WORK INSTRUCTION: Return all of the entries, keeping every word and mark as it is.

DATA SECTION:
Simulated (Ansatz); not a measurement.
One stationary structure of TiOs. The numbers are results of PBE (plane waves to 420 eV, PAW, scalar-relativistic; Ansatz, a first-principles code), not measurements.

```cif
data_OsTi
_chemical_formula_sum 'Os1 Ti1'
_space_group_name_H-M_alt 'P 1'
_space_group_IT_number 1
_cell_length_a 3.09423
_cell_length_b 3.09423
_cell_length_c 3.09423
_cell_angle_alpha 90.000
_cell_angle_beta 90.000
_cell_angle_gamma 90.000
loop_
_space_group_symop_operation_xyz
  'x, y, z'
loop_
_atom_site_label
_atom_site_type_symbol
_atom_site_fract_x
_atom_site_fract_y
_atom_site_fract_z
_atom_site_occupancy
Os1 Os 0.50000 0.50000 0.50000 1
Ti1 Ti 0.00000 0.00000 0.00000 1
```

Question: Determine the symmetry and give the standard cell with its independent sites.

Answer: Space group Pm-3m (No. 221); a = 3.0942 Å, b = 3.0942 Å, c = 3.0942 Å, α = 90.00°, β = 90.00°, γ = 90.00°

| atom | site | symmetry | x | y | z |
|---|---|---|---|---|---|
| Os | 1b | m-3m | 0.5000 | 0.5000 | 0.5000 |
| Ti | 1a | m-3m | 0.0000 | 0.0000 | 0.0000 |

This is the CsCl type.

RESULT:
Simulated (Ansatz); not a measurement.
One stationary structure of TiOs. The numbers are results of PBE (plane waves to 420 eV, PAW, scalar-relativistic; Ansatz, a first-principles code), not measurements.

```cif
data_OsTi
_chemical_formula_sum 'Os1 Ti1'
_space_group_name_H-M_alt 'P 1'
_space_group_IT_number 1
_cell_length_a 3.09423
_cell_length_b 3.09423
_cell_length_c 3.09423
_cell_angle_alpha 90.000
_cell_angle_beta 90.000
_cell_angle_gamma 90.000
loop_
_space_group_symop_operation_xyz
  'x, y, z'
loop_
_atom_site_label
_atom_site_type_symbol
_atom_site_fract_x
_atom_site_fract_y
_atom_site_fract_z
_atom_site_occupancy
Os1 Os 0.50000 0.50000 0.50000 1
Ti1 Ti 0.00000 0.00000 0.00000 1
```

Question: Determine the symmetry and give the standard cell with its independent sites.

Answer: Space group Pm-3m (No. 221); a = 3.0942 Å, b = 3.0942 Å, c = 3.0942 Å, α = 90.00°, β = 90.00°, γ = 90.00°

| atom | site | symmetry | x | y | z |
|---|---|---|---|---|---|
| Os | 1b | m-3m | 0.5000 | 0.5000 | 0.5000 |
| Ti | 1a | m-3m | 0.0000 | 0.0000 | 0.0000 |

This is the CsCl type.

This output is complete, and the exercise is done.